§ **ACTIVITY**: Transcribe the full listing exactly.

(Beginning of DATA PROVIDED)
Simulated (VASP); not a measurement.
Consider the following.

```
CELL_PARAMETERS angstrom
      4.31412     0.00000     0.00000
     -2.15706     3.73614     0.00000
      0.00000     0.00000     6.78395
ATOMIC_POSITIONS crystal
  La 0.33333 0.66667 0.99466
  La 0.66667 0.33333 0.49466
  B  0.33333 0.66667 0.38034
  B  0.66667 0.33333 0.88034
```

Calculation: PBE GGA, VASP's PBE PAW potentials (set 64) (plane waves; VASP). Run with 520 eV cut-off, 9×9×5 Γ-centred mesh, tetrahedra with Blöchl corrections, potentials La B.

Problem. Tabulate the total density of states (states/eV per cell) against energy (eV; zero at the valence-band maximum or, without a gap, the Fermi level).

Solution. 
(End of DATA PROVIDED)

§ **WRITTEN SOLUTION**:
Simulated (VASP); not a measurement.
Consider the following.

```
CELL_PARAMETERS angstrom
      4.31412     0.00000     0.00000
     -2.15706     3.73614     0.00000
      0.00000     0.00000     6.78395
ATOMIC_POSITIONS crystal
  La 0.33333 0.66667 0.99466
  La 0.66667 0.33333 0.49466
  B  0.33333 0.66667 0.38034
  B  0.66667 0.33333 0.88034
```

Calculation: PBE GGA, VASP's PBE PAW potentials (set 64) (plane waves; VASP). Run with 520 eV cut-off, 9×9×5 Γ-centred mesh, tetrahedra with Blöchl corrections, potentials La B.

Problem. Tabulate the total density of states (states/eV per cell) against energy (eV; zero at the valence-band maximum or, without a gap, the Fermi level).

Solution. 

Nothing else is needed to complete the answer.